Requirement: Give the listing again in full, exactly as it appears.

[Listed entries — start]

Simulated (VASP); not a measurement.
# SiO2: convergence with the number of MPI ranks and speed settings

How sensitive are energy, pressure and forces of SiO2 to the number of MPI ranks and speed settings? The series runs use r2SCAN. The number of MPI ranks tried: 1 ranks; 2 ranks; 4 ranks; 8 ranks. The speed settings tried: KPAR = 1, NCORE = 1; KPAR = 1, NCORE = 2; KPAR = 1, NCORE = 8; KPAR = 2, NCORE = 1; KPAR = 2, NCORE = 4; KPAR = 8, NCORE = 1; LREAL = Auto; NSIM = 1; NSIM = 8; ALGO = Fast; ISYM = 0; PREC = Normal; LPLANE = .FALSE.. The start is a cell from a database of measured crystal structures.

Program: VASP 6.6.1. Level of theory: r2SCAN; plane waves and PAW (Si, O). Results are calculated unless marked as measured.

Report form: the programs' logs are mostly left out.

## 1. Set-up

[Listed entries — finish]

Task result:
Simulated (VASP); not a measurement.
# SiO2: convergence with the number of MPI ranks and speed settings

How sensitive are energy, pressure and forces of SiO2 to the number of MPI ranks and speed settings? The series runs use r2SCAN. The number of MPI ranks tried: 1 ranks; 2 ranks; 4 ranks; 8 ranks. The speed settings tried: KPAR = 1, NCORE = 1; KPAR = 1, NCORE = 2; KPAR = 1, NCORE = 8; KPAR = 2, NCORE = 1; KPAR = 2, NCORE = 4; KPAR = 8, NCORE = 1; LREAL = Auto; NSIM = 1; NSIM = 8; ALGO = Fast; ISYM = 0; PREC = Normal; LPLANE = .FALSE.. The start is a cell from a database of measured crystal structures.

Program: VASP 6.6.1. Level of theory: r2SCAN; plane waves and PAW (Si, O). Results are calculated unless marked as measured.

Report form: the programs' logs are mostly left out.

## 1. Set-up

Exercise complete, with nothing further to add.